▸ **Brief**: Once you have read the records below, restate them word for word.

Start of Block

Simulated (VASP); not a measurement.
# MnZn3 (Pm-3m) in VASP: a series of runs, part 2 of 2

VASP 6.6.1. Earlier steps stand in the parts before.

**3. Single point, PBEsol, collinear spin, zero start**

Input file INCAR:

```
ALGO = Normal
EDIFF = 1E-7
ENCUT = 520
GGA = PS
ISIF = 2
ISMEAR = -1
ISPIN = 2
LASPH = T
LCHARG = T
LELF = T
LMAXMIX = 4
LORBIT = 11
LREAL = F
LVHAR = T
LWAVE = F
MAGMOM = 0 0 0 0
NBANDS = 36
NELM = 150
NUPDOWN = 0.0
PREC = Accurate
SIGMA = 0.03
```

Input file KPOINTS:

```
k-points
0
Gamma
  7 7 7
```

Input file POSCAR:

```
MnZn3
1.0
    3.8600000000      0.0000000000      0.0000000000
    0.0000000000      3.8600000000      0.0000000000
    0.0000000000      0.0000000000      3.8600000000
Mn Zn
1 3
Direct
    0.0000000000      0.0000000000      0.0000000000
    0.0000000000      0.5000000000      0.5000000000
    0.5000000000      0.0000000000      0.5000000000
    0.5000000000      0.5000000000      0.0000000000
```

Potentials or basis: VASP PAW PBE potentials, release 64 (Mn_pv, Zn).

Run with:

End of Block

▸ **Response area**:
Simulated (VASP); not a measurement.
# MnZn3 (Pm-3m) in VASP: a series of runs, part 2 of 2

VASP 6.6.1. Earlier steps stand in the parts before.

**3. Single point, PBEsol, collinear spin, zero start**

Input file INCAR:

```
ALGO = Normal
EDIFF = 1E-7
ENCUT = 520
GGA = PS
ISIF = 2
ISMEAR = -1
ISPIN = 2
LASPH = T
LCHARG = T
LELF = T
LMAXMIX = 4
LORBIT = 11
LREAL = F
LVHAR = T
LWAVE = F
MAGMOM = 0 0 0 0
NBANDS = 36
NELM = 150
NUPDOWN = 0.0
PREC = Accurate
SIGMA = 0.03
```

Input file KPOINTS:

```
k-points
0
Gamma
  7 7 7
```

Input file POSCAR:

```
MnZn3
1.0
    3.8600000000      0.0000000000      0.0000000000
    0.0000000000      3.8600000000      0.0000000000
    0.0000000000      0.0000000000      3.8600000000
Mn Zn
1 3
Direct
    0.0000000000      0.0000000000      0.0000000000
    0.0000000000      0.5000000000      0.5000000000
    0.5000000000      0.0000000000      0.5000000000
    0.5000000000      0.5000000000      0.0000000000
```

Potentials or basis: VASP PAW PBE potentials, release 64 (Mn_pv, Zn).

Run with:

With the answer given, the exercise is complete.